----- Supplied data

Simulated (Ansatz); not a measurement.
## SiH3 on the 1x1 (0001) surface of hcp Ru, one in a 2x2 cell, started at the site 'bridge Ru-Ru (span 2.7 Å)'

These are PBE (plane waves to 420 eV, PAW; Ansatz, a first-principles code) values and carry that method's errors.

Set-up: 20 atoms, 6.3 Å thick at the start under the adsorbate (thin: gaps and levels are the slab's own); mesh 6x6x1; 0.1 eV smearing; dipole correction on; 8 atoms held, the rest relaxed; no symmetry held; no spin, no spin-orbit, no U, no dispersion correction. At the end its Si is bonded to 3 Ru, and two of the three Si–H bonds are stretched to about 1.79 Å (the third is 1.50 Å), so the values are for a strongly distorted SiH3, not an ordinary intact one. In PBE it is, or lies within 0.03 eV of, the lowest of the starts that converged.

----------

> Work instruction
Give a verbatim copy of the material above.

> Answer area
Simulated (Ansatz); not a measurement.
## SiH3 on the 1x1 (0001) surface of hcp Ru, one in a 2x2 cell, started at the site 'bridge Ru-Ru (span 2.7 Å)'

These are PBE (plane waves to 420 eV, PAW; Ansatz, a first-principles code) values and carry that method's errors.

Set-up: 20 atoms, 6.3 Å thick at the start under the adsorbate (thin: gaps and levels are the slab's own); mesh 6x6x1; 0.1 eV smearing; dipole correction on; 8 atoms held, the rest relaxed; no symmetry held; no spin, no spin-orbit, no U, no dispersion correction. At the end its Si is bonded to 3 Ru, and two of the three Si–H bonds are stretched to about 1.79 Å (the third is 1.50 Å), so the values are for a strongly distorted SiH3, not an ordinary intact one. In PBE it is, or lies within 0.03 eV of, the lowest of the starts that converged.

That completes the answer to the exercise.